■ ■ ■ ■
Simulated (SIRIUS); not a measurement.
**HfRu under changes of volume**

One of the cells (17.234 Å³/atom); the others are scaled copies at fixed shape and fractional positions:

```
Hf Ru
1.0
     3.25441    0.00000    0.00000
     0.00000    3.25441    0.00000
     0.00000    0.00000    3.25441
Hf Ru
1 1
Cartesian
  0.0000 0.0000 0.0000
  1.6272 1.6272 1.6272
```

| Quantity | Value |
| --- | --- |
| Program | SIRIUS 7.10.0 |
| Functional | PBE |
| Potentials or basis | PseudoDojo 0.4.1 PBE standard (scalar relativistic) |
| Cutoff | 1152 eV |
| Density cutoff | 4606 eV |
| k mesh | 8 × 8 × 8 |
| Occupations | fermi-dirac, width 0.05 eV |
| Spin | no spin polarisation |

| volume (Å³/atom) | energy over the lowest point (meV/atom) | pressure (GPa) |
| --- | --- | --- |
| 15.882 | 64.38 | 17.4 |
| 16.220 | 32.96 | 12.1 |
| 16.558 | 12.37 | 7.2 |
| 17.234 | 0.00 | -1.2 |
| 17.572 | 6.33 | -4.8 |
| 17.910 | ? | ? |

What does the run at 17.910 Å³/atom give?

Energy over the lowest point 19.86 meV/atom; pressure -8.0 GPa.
■ ■ ■ ■

EXERCISE ->
Beginning at the line above with "cutoff | 4606 eV |" and finishing at the line with "What does the run at 17.910 Å³/atom give?", return each line exactly and return nothing else.

ANSWER AREA ->
| Density cutoff | 4606 eV |
| k mesh | 8 × 8 × 8 |
| Occupations | fermi-dirac, width 0.05 eV |
| Spin | no spin polarisation |

| volume (Å³/atom) | energy over the lowest point (meV/atom) | pressure (GPa) |
| --- | --- | --- |
| 15.882 | 64.38 | 17.4 |
| 16.220 | 32.96 | 12.1 |
| 16.558 | 12.37 | 7.2 |
| 17.234 | 0.00 | -1.2 |
| 17.572 | 6.33 | -4.8 |
| 17.910 | ? | ? |

What does the run at 17.910 Å³/atom give?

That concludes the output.